▶ _Material supplied_:
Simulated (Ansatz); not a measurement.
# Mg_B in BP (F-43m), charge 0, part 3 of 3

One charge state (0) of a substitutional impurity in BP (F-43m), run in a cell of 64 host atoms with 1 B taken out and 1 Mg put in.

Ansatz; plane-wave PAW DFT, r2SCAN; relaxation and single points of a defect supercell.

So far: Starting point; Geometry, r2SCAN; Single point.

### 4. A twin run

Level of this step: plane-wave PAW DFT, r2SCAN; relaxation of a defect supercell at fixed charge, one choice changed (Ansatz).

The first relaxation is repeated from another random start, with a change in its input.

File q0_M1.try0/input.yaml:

▶ _Work item_: Please write out the material word for word from its first line through the line holding "### 4. A twin run", including both, and no line past it.

▶ _Task result_:
Simulated (Ansatz); not a measurement.
# Mg_B in BP (F-43m), charge 0, part 3 of 3

One charge state (0) of a substitutional impurity in BP (F-43m), run in a cell of 64 host atoms with 1 B taken out and 1 Mg put in.

Ansatz; plane-wave PAW DFT, r2SCAN; relaxation and single points of a defect supercell.

So far: Starting point; Geometry, r2SCAN; Single point.

### 4. A twin run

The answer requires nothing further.